* **DATASET EXCERPTS**
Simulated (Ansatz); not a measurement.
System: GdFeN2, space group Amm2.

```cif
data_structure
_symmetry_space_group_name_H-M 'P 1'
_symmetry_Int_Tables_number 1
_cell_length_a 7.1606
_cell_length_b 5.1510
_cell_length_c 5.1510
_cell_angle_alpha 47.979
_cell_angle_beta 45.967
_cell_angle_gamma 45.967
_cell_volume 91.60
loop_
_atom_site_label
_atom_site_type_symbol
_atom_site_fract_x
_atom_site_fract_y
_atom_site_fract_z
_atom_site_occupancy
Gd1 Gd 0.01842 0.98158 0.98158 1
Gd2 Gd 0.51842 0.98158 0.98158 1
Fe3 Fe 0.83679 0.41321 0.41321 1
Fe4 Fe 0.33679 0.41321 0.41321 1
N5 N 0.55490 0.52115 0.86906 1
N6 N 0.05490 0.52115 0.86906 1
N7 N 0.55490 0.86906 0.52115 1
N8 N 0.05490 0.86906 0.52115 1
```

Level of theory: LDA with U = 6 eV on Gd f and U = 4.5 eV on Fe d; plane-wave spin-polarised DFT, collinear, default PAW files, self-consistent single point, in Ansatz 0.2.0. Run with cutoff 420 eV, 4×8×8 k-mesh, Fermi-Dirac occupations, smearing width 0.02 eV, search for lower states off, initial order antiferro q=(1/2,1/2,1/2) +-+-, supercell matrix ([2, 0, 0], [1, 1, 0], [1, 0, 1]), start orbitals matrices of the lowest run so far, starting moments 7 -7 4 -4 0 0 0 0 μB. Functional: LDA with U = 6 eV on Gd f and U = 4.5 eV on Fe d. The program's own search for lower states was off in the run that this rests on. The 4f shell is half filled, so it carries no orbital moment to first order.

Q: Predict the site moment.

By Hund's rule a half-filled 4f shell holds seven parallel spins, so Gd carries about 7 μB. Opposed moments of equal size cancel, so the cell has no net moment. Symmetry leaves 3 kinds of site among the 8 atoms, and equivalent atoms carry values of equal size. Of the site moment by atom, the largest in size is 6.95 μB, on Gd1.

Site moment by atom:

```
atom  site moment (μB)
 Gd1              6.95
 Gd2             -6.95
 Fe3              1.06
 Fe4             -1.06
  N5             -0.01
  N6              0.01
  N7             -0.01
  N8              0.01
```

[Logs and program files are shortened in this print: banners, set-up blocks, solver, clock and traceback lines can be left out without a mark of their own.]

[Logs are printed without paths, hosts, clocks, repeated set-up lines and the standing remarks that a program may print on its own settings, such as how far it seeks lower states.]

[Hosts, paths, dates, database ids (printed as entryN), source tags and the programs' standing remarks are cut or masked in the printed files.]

* **ASSIGNMENT**
Reproduce the lines of the records exactly, from the first one through the line that contains "Q: Predict the site moment.".

* **WRITTEN ANSWER**
Simulated (Ansatz); not a measurement.
System: GdFeN2, space group Amm2.

```cif
data_structure
_symmetry_space_group_name_H-M 'P 1'
_symmetry_Int_Tables_number 1
_cell_length_a 7.1606
_cell_length_b 5.1510
_cell_length_c 5.1510
_cell_angle_alpha 47.979
_cell_angle_beta 45.967
_cell_angle_gamma 45.967
_cell_volume 91.60
loop_
_atom_site_label
_atom_site_type_symbol
_atom_site_fract_x
_atom_site_fract_y
_atom_site_fract_z
_atom_site_occupancy
Gd1 Gd 0.01842 0.98158 0.98158 1
Gd2 Gd 0.51842 0.98158 0.98158 1
Fe3 Fe 0.83679 0.41321 0.41321 1
Fe4 Fe 0.33679 0.41321 0.41321 1
N5 N 0.55490 0.52115 0.86906 1
N6 N 0.05490 0.52115 0.86906 1
N7 N 0.55490 0.86906 0.52115 1
N8 N 0.05490 0.86906 0.52115 1
```

Level of theory: LDA with U = 6 eV on Gd f and U = 4.5 eV on Fe d; plane-wave spin-polarised DFT, collinear, default PAW files, self-consistent single point, in Ansatz 0.2.0. Run with cutoff 420 eV, 4×8×8 k-mesh, Fermi-Dirac occupations, smearing width 0.02 eV, search for lower states off, initial order antiferro q=(1/2,1/2,1/2) +-+-, supercell matrix ([2, 0, 0], [1, 1, 0], [1, 0, 1]), start orbitals matrices of the lowest run so far, starting moments 7 -7 4 -4 0 0 0 0 μB. Functional: LDA with U = 6 eV on Gd f and U = 4.5 eV on Fe d. The program's own search for lower states was off in the run that this rests on. The 4f shell is half filled, so it carries no orbital moment to first order.

Q: Predict the site moment.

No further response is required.